[Start of section]
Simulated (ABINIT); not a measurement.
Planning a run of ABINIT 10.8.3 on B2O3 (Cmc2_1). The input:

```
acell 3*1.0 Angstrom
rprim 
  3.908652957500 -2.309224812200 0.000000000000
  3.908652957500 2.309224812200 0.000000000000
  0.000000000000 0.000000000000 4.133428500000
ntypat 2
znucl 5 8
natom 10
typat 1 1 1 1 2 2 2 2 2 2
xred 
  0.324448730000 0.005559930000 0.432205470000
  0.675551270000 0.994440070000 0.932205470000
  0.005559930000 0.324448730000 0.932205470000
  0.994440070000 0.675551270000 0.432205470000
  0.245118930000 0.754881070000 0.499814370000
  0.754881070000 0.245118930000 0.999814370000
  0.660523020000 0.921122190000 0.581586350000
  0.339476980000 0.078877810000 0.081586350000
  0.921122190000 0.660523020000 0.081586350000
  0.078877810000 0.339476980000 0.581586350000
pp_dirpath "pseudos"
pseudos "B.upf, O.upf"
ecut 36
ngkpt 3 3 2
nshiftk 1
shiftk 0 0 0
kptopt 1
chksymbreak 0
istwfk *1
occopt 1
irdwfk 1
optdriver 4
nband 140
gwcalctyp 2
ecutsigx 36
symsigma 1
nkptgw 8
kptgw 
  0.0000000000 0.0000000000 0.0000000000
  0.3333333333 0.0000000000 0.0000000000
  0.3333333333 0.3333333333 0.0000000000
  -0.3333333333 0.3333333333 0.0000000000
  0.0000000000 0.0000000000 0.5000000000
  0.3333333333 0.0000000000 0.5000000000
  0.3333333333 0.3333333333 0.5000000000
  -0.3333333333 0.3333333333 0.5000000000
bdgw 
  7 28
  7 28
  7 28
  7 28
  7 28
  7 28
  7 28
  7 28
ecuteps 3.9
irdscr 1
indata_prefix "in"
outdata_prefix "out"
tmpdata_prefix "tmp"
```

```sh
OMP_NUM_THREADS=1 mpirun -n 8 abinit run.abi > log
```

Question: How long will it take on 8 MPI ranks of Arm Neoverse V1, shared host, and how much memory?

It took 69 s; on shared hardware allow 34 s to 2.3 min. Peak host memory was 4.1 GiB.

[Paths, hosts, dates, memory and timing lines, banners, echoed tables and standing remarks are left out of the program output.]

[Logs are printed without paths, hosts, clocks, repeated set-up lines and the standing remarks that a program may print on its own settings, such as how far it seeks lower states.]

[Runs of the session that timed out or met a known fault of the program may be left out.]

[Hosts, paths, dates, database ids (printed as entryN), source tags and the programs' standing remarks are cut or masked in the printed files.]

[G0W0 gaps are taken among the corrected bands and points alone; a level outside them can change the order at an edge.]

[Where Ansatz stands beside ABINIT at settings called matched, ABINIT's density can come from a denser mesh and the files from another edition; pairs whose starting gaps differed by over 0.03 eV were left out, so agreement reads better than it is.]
[End of section]

Task item: Find "[Paths, hosts, dates, memory" in the entries above and copy that whole line exactly, then each line after it through the line that contains "[G0W0 gaps are".

Exercise output:
[Paths, hosts, dates, memory and timing lines, banners, echoed tables and standing remarks are left out of the program output.]

[Logs are printed without paths, hosts, clocks, repeated set-up lines and the standing remarks that a program may print on its own settings, such as how far it seeks lower states.]

[Runs of the session that timed out or met a known fault of the program may be left out.]

[Hosts, paths, dates, database ids (printed as entryN), source tags and the programs' standing remarks are cut or masked in the printed files.]

[G0W0 gaps are taken among the corrected bands and points alone; a level outside them can change the order at an edge.]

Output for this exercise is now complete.